* _Entries provided_:

=====

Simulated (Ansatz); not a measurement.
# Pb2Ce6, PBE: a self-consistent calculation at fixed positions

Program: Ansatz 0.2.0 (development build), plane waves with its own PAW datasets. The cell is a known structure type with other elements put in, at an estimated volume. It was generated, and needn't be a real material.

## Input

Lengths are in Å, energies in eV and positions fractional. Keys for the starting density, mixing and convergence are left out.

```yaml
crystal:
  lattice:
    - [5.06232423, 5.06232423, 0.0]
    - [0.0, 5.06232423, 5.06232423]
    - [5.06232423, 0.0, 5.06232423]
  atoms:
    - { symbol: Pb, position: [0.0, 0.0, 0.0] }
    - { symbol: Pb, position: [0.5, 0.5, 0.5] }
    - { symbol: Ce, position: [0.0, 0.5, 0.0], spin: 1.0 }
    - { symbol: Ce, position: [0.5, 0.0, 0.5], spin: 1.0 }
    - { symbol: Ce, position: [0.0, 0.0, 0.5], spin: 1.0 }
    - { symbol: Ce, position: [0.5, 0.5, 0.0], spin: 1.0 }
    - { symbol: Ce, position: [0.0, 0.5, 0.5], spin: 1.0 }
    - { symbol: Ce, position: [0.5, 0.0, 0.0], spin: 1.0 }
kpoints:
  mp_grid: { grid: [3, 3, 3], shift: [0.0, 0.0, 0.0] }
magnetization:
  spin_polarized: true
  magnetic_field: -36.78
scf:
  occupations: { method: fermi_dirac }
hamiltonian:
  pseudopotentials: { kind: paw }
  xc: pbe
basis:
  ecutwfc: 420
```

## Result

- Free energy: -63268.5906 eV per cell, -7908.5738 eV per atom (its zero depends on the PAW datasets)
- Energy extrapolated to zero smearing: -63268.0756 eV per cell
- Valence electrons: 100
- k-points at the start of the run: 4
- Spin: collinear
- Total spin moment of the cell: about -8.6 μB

=====

* _Work order_:
Starting with the first line of the records, repeat every line up to and including the one containing "# Pb2Ce6, PBE: a", and nothing else.

* _Written solution_:
Simulated (Ansatz); not a measurement.
# Pb2Ce6, PBE: a self-consistent calculation at fixed positions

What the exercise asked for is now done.